Start of Information provided

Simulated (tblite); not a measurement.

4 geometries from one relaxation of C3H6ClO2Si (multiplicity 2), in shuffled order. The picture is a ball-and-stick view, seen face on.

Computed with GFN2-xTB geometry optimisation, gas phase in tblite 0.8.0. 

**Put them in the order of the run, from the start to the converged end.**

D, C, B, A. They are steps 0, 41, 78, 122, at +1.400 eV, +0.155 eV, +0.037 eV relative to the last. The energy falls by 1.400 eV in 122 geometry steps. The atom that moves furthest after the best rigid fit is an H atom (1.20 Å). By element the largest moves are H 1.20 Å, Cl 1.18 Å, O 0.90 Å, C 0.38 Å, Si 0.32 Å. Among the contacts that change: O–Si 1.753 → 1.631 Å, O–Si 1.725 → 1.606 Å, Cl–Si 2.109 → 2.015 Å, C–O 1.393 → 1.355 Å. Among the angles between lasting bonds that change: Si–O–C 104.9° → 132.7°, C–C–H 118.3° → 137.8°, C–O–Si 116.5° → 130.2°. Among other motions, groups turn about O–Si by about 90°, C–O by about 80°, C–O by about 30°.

End of Information provided

Look above for the line containing "Computed with GFN2-xTB" and the line containing "the converged end.**". Transcribe both, with the lines between them, exactly.

_Written answer:_
Computed with GFN2-xTB geometry optimisation, gas phase in tblite 0.8.0. 

**Put them in the order of the run, from the start to the converged end.**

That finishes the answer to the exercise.